#### [Records supplied]
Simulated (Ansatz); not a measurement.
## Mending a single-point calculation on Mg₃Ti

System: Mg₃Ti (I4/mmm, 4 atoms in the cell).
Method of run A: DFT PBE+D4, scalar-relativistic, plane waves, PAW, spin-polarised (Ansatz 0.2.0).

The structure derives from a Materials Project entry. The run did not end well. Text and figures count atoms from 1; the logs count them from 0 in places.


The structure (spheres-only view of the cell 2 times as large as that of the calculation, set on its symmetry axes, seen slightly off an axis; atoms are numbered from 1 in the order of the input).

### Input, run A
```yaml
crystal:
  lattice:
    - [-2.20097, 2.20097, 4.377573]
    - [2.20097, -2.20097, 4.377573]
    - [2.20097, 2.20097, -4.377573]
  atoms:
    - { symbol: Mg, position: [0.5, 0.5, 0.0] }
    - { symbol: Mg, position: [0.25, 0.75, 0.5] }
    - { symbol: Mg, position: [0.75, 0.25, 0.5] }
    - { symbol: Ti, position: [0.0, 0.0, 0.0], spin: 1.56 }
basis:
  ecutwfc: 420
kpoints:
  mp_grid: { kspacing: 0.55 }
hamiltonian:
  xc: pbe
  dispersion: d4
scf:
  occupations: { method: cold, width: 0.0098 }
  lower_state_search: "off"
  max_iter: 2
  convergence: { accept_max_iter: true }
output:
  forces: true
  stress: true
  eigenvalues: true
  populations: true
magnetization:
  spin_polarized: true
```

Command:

#### [Work item]
Return the entries above, every line intact.

#### [Reply]
Simulated (Ansatz); not a measurement.
## Mending a single-point calculation on Mg₃Ti

System: Mg₃Ti (I4/mmm, 4 atoms in the cell).
Method of run A: DFT PBE+D4, scalar-relativistic, plane waves, PAW, spin-polarised (Ansatz 0.2.0).

The structure derives from a Materials Project entry. The run did not end well. Text and figures count atoms from 1; the logs count them from 0 in places.


The structure (spheres-only view of the cell 2 times as large as that of the calculation, set on its symmetry axes, seen slightly off an axis; atoms are numbered from 1 in the order of the input).

### Input, run A
```yaml
crystal:
  lattice:
    - [-2.20097, 2.20097, 4.377573]
    - [2.20097, -2.20097, 4.377573]
    - [2.20097, 2.20097, -4.377573]
  atoms:
    - { symbol: Mg, position: [0.5, 0.5, 0.0] }
    - { symbol: Mg, position: [0.25, 0.75, 0.5] }
    - { symbol: Mg, position: [0.75, 0.25, 0.5] }
    - { symbol: Ti, position: [0.0, 0.0, 0.0], spin: 1.56 }
basis:
  ecutwfc: 420
kpoints:
  mp_grid: { kspacing: 0.55 }
hamiltonian:
  xc: pbe
  dispersion: d4
scf:
  occupations: { method: cold, width: 0.0098 }
  lower_state_search: "off"
  max_iter: 2
  convergence: { accept_max_iter: true }
output:
  forces: true
  stress: true
  eigenvalues: true
  populations: true
magnetization:
  spin_polarized: true
```

Command:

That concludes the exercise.